__Records supplied__
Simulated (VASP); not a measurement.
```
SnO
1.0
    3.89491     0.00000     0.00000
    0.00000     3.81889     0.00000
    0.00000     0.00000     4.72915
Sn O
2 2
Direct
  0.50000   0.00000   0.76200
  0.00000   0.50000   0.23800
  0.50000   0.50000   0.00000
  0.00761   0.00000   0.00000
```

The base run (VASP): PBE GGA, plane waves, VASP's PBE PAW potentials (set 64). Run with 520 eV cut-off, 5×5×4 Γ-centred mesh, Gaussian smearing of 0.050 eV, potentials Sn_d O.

__Assignment__
Retype all of the material exactly as it stands above.

__Your response__
Simulated (VASP); not a measurement.
```
SnO
1.0
    3.89491     0.00000     0.00000
    0.00000     3.81889     0.00000
    0.00000     0.00000     4.72915
Sn O
2 2
Direct
  0.50000   0.00000   0.76200
  0.00000   0.50000   0.23800
  0.50000   0.50000   0.00000
  0.00761   0.00000   0.00000
```

The base run (VASP): PBE GGA, plane waves, VASP's PBE PAW potentials (set 64). Run with 520 eV cut-off, 5×5×4 Γ-centred mesh, Gaussian smearing of 0.050 eV, potentials Sn_d O.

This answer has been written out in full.